__Supplied data__:
• • • •
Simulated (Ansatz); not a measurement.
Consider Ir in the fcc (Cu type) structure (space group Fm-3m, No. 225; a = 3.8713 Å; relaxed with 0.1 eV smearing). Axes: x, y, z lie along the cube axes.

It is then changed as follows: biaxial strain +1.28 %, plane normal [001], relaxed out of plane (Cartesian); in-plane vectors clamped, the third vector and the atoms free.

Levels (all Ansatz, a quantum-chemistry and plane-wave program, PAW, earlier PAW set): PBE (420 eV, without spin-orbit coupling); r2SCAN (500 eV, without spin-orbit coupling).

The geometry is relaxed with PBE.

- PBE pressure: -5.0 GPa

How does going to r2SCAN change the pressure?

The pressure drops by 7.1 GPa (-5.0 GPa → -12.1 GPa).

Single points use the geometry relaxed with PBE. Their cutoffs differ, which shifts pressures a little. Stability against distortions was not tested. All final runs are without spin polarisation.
• • • •

__Assignment__: If a line falls between the first line of the records and the line containing "The pressure drops", inclusive, repeat it exactly; leave out all others.

__Your response__:
Simulated (Ansatz); not a measurement.
Consider Ir in the fcc (Cu type) structure (space group Fm-3m, No. 225; a = 3.8713 Å; relaxed with 0.1 eV smearing). Axes: x, y, z lie along the cube axes.

It is then changed as follows: biaxial strain +1.28 %, plane normal [001], relaxed out of plane (Cartesian); in-plane vectors clamped, the third vector and the atoms free.

Levels (all Ansatz, a quantum-chemistry and plane-wave program, PAW, earlier PAW set): PBE (420 eV, without spin-orbit coupling); r2SCAN (500 eV, without spin-orbit coupling).

The geometry is relaxed with PBE.

- PBE pressure: -5.0 GPa

How does going to r2SCAN change the pressure?

The pressure drops by 7.1 GPa (-5.0 GPa → -12.1 GPa).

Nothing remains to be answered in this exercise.